[Information Boundary: Start]

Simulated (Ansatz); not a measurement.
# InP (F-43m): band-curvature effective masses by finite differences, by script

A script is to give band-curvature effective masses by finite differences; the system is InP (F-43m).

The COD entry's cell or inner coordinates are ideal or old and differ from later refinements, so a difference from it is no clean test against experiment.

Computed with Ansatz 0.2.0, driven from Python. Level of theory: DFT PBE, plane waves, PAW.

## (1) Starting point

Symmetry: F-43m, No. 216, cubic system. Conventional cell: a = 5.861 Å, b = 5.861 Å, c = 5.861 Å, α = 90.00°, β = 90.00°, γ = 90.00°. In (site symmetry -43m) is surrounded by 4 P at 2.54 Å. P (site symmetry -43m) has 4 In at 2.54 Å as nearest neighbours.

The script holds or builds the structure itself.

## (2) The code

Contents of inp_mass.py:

[Information Boundary: End]

## Assigned task
Nothing but the lines from the top of the records down to the line with "A script is" belongs in the answer; repeat them exactly.

## Answer space
Simulated (Ansatz); not a measurement.
# InP (F-43m): band-curvature effective masses by finite differences, by script

A script is to give band-curvature effective masses by finite differences; the system is InP (F-43m).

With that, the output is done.